* RECORDS SHOWN:
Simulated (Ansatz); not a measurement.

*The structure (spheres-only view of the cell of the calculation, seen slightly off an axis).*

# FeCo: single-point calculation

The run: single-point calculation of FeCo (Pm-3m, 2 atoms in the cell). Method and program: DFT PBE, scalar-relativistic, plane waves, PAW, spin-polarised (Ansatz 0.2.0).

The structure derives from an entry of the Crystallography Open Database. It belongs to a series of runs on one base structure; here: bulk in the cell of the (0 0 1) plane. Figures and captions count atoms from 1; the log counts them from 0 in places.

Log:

* TASK ITEM: Everything from the first line of the data through the line holding "The structure derives" should be output exactly, and no other lines.

* RESPONSE:
Simulated (Ansatz); not a measurement.

*The structure (spheres-only view of the cell of the calculation, seen slightly off an axis).*

# FeCo: single-point calculation

The run: single-point calculation of FeCo (Pm-3m, 2 atoms in the cell). Method and program: DFT PBE, scalar-relativistic, plane waves, PAW, spin-polarised (Ansatz 0.2.0).

The structure derives from an entry of the Crystallography Open Database. It belongs to a series of runs on one base structure; here: bulk in the cell of the (0 0 1) plane. Figures and captions count atoms from 1; the log counts them from 0 in places.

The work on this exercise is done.